Please give back only the lines below from the one containing "Simulated: specular X-ray" to the one containing "give this curve?", each repeated word for word, both ends included.

* * * * * * *

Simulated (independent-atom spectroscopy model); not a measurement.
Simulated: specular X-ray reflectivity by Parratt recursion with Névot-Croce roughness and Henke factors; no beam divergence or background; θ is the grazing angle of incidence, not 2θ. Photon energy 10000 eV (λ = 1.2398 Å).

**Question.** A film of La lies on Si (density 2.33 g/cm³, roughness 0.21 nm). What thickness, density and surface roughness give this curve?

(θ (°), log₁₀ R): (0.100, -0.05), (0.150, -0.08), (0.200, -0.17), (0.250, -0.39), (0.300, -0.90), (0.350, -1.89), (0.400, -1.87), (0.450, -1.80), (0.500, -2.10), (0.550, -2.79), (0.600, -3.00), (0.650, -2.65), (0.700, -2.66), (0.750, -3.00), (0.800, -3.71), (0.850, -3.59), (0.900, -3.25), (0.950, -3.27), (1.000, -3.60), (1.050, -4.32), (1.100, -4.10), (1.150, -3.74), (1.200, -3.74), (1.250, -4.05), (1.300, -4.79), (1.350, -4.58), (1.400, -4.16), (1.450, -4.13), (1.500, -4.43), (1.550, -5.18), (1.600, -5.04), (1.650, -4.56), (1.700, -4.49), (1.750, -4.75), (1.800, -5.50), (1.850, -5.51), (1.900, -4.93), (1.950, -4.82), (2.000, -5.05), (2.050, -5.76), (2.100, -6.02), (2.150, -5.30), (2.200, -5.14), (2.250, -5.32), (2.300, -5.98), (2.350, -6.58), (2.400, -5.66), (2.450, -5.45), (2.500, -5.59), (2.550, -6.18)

* * * * * * *

• [ANSWER SPACE]
Simulated: specular X-ray reflectivity by Parratt recursion with Névot-Croce roughness and Henke factors; no beam divergence or background; θ is the grazing angle of incidence, not 2θ. Photon energy 10000 eV (λ = 1.2398 Å).

**Question.** A film of La lies on Si (density 2.33 g/cm³, roughness 0.21 nm). What thickness, density and surface roughness give this curve?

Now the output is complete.